Material provided below:

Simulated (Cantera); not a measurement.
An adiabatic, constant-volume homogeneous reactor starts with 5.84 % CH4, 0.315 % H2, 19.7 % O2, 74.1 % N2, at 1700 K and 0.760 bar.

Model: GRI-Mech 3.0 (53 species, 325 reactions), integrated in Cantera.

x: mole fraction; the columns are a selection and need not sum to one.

End of Material provided.

§ Assignment
The required output is the full set of entries, reproduced verbatim.

§ Reply
Simulated (Cantera); not a measurement.
An adiabatic, constant-volume homogeneous reactor starts with 5.84 % CH4, 0.315 % H2, 19.7 % O2, 74.1 % N2, at 1700 K and 0.760 bar.

Model: GRI-Mech 3.0 (53 species, 325 reactions), integrated in Cantera.

x: mole fraction; the columns are a selection and need not sum to one.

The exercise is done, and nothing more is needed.